--------------------------------------------------

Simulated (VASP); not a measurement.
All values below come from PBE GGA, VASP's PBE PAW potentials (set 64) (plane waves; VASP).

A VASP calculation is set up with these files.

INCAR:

--------------------------------------------------

Give every entry back unchanged. Leave none out.

**Response area**
Simulated (VASP); not a measurement.
All values below come from PBE GGA, VASP's PBE PAW potentials (set 64) (plane waves; VASP).

A VASP calculation is set up with these files.

INCAR:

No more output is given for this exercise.